* **Requirement**
Type every record exactly as it appears.

* **Material provided**
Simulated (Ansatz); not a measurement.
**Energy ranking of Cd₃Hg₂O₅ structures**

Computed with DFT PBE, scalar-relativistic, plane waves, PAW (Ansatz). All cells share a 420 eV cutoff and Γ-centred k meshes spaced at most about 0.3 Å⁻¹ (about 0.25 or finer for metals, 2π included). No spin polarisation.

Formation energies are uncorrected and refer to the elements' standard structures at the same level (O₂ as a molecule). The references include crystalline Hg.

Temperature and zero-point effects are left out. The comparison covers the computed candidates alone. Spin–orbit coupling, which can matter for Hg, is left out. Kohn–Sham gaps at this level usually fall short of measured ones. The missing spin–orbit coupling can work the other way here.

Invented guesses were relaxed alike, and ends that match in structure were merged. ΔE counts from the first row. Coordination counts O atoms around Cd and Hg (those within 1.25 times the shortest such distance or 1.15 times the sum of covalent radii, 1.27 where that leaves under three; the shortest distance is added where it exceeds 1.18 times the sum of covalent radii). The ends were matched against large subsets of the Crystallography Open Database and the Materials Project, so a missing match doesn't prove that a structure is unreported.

* **Task solution**
Simulated (Ansatz); not a measurement.
**Energy ranking of Cd₃Hg₂O₅ structures**

Computed with DFT PBE, scalar-relativistic, plane waves, PAW (Ansatz). All cells share a 420 eV cutoff and Γ-centred k meshes spaced at most about 0.3 Å⁻¹ (about 0.25 or finer for metals, 2π included). No spin polarisation.

Formation energies are uncorrected and refer to the elements' standard structures at the same level (O₂ as a molecule). The references include crystalline Hg.

Temperature and zero-point effects are left out. The comparison covers the computed candidates alone. Spin–orbit coupling, which can matter for Hg, is left out. Kohn–Sham gaps at this level usually fall short of measured ones. The missing spin–orbit coupling can work the other way here.

Invented guesses were relaxed alike, and ends that match in structure were merged. ΔE counts from the first row. Coordination counts O atoms around Cd and Hg (those within 1.25 times the shortest such distance or 1.15 times the sum of covalent radii, 1.27 where that leaves under three; the shortest distance is added where it exceeds 1.18 times the sum of covalent radii). The ends were matched against large subsets of the Crystallography Open Database and the Materials Project, so a missing match doesn't prove that a structure is unreported.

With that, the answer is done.